========

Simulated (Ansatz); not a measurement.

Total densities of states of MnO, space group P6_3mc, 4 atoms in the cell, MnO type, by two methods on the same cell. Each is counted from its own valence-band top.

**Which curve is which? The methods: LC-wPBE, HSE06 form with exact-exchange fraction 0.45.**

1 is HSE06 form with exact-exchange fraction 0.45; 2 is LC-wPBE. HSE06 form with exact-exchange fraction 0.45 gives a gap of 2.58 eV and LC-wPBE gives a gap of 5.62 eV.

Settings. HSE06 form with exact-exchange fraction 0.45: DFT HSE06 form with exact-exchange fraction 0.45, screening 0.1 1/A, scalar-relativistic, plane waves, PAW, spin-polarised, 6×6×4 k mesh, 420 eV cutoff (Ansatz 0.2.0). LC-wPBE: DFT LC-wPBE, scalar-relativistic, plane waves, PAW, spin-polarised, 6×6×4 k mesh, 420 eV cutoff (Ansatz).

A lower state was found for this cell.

========

## ASSIGNMENT
Please restate the records word for word. Go from the first line to the line with "Settings. HSE06 form" and include both.

## REPLY
Simulated (Ansatz); not a measurement.

Total densities of states of MnO, space group P6_3mc, 4 atoms in the cell, MnO type, by two methods on the same cell. Each is counted from its own valence-band top.

**Which curve is which? The methods: LC-wPBE, HSE06 form with exact-exchange fraction 0.45.**

1 is HSE06 form with exact-exchange fraction 0.45; 2 is LC-wPBE. HSE06 form with exact-exchange fraction 0.45 gives a gap of 2.58 eV and LC-wPBE gives a gap of 5.62 eV.

Settings. HSE06 form with exact-exchange fraction 0.45: DFT HSE06 form with exact-exchange fraction 0.45, screening 0.1 1/A, scalar-relativistic, plane waves, PAW, spin-polarised, 6×6×4 k mesh, 420 eV cutoff (Ansatz 0.2.0). LC-wPBE: DFT LC-wPBE, scalar-relativistic, plane waves, PAW, spin-polarised, 6×6×4 k mesh, 420 eV cutoff (Ansatz).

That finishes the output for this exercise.